▶ _Recorded data_:
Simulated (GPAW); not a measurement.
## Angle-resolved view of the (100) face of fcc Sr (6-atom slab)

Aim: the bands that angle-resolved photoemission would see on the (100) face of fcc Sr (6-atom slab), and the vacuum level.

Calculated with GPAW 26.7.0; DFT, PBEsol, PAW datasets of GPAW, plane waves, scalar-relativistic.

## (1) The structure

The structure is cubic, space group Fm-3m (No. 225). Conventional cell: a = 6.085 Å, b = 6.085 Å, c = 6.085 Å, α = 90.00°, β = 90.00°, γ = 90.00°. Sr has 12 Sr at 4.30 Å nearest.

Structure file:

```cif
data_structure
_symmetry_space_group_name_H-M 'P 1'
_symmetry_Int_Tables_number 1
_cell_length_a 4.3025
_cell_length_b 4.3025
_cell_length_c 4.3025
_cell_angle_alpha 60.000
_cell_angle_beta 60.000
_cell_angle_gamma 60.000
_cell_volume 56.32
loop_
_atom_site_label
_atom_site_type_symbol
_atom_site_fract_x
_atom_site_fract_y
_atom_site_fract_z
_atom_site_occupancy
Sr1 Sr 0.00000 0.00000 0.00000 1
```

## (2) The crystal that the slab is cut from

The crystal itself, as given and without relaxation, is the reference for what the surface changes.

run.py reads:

▶ _Work order_:
What you return must be an exact retyping of the lines above starting at the line with "## (2) The crystal that the slab is cut from" and ending at the line with "The crystal itself, as", and nothing besides.

▶ _Response area_:
## (2) The crystal that the slab is cut from

The crystal itself, as given and without relaxation, is the reference for what the surface changes.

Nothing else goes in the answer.